▸ **Requirement**:
Extract all of the entries and give them again, word for word.

▸ **Provided information**:
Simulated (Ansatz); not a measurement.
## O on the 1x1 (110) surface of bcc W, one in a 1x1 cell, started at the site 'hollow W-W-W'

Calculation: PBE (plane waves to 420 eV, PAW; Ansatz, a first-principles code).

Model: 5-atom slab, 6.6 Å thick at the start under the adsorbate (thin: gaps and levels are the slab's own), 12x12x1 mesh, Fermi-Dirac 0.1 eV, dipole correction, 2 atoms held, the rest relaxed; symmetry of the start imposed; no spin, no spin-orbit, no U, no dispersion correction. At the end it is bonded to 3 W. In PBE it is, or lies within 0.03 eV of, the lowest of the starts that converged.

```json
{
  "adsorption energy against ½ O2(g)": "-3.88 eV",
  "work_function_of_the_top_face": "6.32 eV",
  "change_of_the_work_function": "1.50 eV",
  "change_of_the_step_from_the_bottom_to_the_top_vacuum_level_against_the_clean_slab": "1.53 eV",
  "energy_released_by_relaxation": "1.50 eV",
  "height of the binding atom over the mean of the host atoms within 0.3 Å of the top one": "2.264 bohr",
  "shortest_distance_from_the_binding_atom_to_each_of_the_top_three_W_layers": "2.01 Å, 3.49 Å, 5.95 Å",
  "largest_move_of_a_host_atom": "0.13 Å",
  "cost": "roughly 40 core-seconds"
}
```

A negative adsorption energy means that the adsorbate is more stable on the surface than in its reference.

▸ **Answer section**:
Simulated (Ansatz); not a measurement.
## O on the 1x1 (110) surface of bcc W, one in a 1x1 cell, started at the site 'hollow W-W-W'

Calculation: PBE (plane waves to 420 eV, PAW; Ansatz, a first-principles code).

Model: 5-atom slab, 6.6 Å thick at the start under the adsorbate (thin: gaps and levels are the slab's own), 12x12x1 mesh, Fermi-Dirac 0.1 eV, dipole correction, 2 atoms held, the rest relaxed; symmetry of the start imposed; no spin, no spin-orbit, no U, no dispersion correction. At the end it is bonded to 3 W. In PBE it is, or lies within 0.03 eV of, the lowest of the starts that converged.

```json
{
  "adsorption energy against ½ O2(g)": "-3.88 eV",
  "work_function_of_the_top_face": "6.32 eV",
  "change_of_the_work_function": "1.50 eV",
  "change_of_the_step_from_the_bottom_to_the_top_vacuum_level_against_the_clean_slab": "1.53 eV",
  "energy_released_by_relaxation": "1.50 eV",
  "height of the binding atom over the mean of the host atoms within 0.3 Å of the top one": "2.264 bohr",
  "shortest_distance_from_the_binding_atom_to_each_of_the_top_three_W_layers": "2.01 Å, 3.49 Å, 5.95 Å",
  "largest_move_of_a_host_atom": "0.13 Å",
  "cost": "roughly 40 core-seconds"
}
```

A negative adsorption energy means that the adsorbate is more stable on the surface than in its reference.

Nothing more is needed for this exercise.